**BRIEF:** Take the lines below from the first through the one that contains "scf threshold loose." and copy them exactly.

[DATASET EXTRACT — start]

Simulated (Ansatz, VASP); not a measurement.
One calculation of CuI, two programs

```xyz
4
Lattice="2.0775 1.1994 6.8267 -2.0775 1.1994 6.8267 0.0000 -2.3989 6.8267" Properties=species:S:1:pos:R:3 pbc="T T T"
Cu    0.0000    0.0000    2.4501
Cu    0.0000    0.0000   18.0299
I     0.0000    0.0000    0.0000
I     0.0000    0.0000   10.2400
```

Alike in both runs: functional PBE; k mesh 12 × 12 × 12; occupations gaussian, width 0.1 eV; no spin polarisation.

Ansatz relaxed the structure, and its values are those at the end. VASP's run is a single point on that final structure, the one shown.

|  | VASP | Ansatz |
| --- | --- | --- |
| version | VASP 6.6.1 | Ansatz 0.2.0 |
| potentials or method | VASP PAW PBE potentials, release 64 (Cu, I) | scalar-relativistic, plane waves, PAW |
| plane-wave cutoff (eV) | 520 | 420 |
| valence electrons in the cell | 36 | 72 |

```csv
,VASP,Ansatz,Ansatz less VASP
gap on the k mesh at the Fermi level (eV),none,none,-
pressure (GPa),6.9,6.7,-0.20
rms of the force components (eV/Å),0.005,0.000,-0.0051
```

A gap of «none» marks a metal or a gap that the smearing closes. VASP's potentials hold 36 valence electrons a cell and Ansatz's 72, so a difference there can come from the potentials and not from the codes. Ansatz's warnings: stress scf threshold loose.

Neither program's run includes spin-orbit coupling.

[DATASET EXTRACT — finish]

**EXPECTED ANSWER:**
Simulated (Ansatz, VASP); not a measurement.
One calculation of CuI, two programs

```xyz
4
Lattice="2.0775 1.1994 6.8267 -2.0775 1.1994 6.8267 0.0000 -2.3989 6.8267" Properties=species:S:1:pos:R:3 pbc="T T T"
Cu    0.0000    0.0000    2.4501
Cu    0.0000    0.0000   18.0299
I     0.0000    0.0000    0.0000
I     0.0000    0.0000   10.2400
```

Alike in both runs: functional PBE; k mesh 12 × 12 × 12; occupations gaussian, width 0.1 eV; no spin polarisation.

Ansatz relaxed the structure, and its values are those at the end. VASP's run is a single point on that final structure, the one shown.

|  | VASP | Ansatz |
| --- | --- | --- |
| version | VASP 6.6.1 | Ansatz 0.2.0 |
| potentials or method | VASP PAW PBE potentials, release 64 (Cu, I) | scalar-relativistic, plane waves, PAW |
| plane-wave cutoff (eV) | 520 | 420 |
| valence electrons in the cell | 36 | 72 |

```csv
,VASP,Ansatz,Ansatz less VASP
gap on the k mesh at the Fermi level (eV),none,none,-
pressure (GPa),6.9,6.7,-0.20
rms of the force components (eV/Å),0.005,0.000,-0.0051
```

A gap of «none» marks a metal or a gap that the smearing closes. VASP's potentials hold 36 valence electrons a cell and Ansatz's 72, so a difference there can come from the potentials and not from the codes. Ansatz's warnings: stress scf threshold loose.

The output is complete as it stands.